WORK ITEM =>
Set down the lines below exactly as they stand, please. Go from the first through the one containing "## (2) A single-point".

:: DATA EXTRACT ::

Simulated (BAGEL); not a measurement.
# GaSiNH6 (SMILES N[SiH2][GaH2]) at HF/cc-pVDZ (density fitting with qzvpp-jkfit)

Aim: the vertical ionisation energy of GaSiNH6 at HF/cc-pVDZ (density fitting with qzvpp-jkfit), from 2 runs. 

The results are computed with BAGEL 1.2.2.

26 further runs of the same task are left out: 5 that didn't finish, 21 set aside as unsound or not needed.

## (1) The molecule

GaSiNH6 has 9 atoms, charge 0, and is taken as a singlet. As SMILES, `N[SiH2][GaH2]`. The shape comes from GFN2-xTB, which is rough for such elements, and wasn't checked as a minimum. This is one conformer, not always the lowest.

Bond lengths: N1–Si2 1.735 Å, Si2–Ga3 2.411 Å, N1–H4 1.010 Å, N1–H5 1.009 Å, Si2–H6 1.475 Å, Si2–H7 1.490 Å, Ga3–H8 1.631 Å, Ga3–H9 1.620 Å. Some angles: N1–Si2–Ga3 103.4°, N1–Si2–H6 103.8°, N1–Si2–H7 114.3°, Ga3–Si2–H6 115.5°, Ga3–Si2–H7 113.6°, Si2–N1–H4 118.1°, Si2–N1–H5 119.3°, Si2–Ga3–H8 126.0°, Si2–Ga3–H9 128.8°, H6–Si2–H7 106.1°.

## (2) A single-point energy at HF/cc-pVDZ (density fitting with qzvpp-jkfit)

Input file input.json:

:::

TASK SOLUTION =>
Simulated (BAGEL); not a measurement.
# GaSiNH6 (SMILES N[SiH2][GaH2]) at HF/cc-pVDZ (density fitting with qzvpp-jkfit)

Aim: the vertical ionisation energy of GaSiNH6 at HF/cc-pVDZ (density fitting with qzvpp-jkfit), from 2 runs. 

The results are computed with BAGEL 1.2.2.

26 further runs of the same task are left out: 5 that didn't finish, 21 set aside as unsound or not needed.

## (1) The molecule

GaSiNH6 has 9 atoms, charge 0, and is taken as a singlet. As SMILES, `N[SiH2][GaH2]`. The shape comes from GFN2-xTB, which is rough for such elements, and wasn't checked as a minimum. This is one conformer, not always the lowest.

Bond lengths: N1–Si2 1.735 Å, Si2–Ga3 2.411 Å, N1–H4 1.010 Å, N1–H5 1.009 Å, Si2–H6 1.475 Å, Si2–H7 1.490 Å, Ga3–H8 1.631 Å, Ga3–H9 1.620 Å. Some angles: N1–Si2–Ga3 103.4°, N1–Si2–H6 103.8°, N1–Si2–H7 114.3°, Ga3–Si2–H6 115.5°, Ga3–Si2–H7 113.6°, Si2–N1–H4 118.1°, Si2–N1–H5 119.3°, Si2–Ga3–H8 126.0°, Si2–Ga3–H9 128.8°, H6–Si2–H7 106.1°.

## (2) A single-point energy at HF/cc-pVDZ (density fitting with qzvpp-jkfit)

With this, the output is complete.